*REQUIREMENT*: The listing is to be reproduced in full, with no character altered.

________________________

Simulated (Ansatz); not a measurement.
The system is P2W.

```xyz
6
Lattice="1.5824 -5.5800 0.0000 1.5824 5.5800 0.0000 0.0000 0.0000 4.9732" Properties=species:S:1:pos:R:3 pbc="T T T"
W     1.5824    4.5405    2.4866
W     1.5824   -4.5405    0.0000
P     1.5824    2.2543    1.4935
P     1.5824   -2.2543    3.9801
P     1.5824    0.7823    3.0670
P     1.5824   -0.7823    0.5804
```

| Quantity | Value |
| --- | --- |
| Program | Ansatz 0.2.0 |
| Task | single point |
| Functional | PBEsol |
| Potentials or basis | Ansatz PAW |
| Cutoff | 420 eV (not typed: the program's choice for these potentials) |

________________________

*ANSWER AREA*:
Simulated (Ansatz); not a measurement.
The system is P2W.

```xyz
6
Lattice="1.5824 -5.5800 0.0000 1.5824 5.5800 0.0000 0.0000 0.0000 4.9732" Properties=species:S:1:pos:R:3 pbc="T T T"
W     1.5824    4.5405    2.4866
W     1.5824   -4.5405    0.0000
P     1.5824    2.2543    1.4935
P     1.5824   -2.2543    3.9801
P     1.5824    0.7823    3.0670
P     1.5824   -0.7823    0.5804
```

| Quantity | Value |
| --- | --- |
| Program | Ansatz 0.2.0 |
| Task | single point |
| Functional | PBEsol |
| Potentials or basis | Ansatz PAW |
| Cutoff | 420 eV (not typed: the program's choice for these potentials) |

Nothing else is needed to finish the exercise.